Assignment:
Below are entries; copy exactly the lines from the one with "# C3H6BBr: runs on many settings, part 2 of 2" through the one with "Level: wB97X-D/STO-3G indirect", both included, and leave out the rest.

Source data:
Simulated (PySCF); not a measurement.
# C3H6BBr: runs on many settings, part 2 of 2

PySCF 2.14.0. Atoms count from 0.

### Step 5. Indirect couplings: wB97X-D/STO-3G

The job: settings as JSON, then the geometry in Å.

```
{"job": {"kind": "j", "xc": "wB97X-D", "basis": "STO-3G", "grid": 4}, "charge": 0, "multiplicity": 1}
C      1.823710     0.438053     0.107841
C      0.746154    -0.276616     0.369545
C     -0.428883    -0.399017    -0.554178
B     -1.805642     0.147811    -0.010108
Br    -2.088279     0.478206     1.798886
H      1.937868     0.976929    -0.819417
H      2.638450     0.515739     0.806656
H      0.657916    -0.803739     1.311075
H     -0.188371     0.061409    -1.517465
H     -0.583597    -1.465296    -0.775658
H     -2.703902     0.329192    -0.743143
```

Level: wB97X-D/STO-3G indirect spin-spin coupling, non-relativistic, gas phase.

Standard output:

Exercise solution:
# C3H6BBr: runs on many settings, part 2 of 2

PySCF 2.14.0. Atoms count from 0.

### Step 5. Indirect couplings: wB97X-D/STO-3G

The job: settings as JSON, then the geometry in Å.

```
{"job": {"kind": "j", "xc": "wB97X-D", "basis": "STO-3G", "grid": 4}, "charge": 0, "multiplicity": 1}
C      1.823710     0.438053     0.107841
C      0.746154    -0.276616     0.369545
C     -0.428883    -0.399017    -0.554178
B     -1.805642     0.147811    -0.010108
Br    -2.088279     0.478206     1.798886
H      1.937868     0.976929    -0.819417
H      2.638450     0.515739     0.806656
H      0.657916    -0.803739     1.311075
H     -0.188371     0.061409    -1.517465
H     -0.583597    -1.465296    -0.775658
H     -2.703902     0.329192    -0.743143
```

Level: wB97X-D/STO-3G indirect spin-spin coupling, non-relativistic, gas phase.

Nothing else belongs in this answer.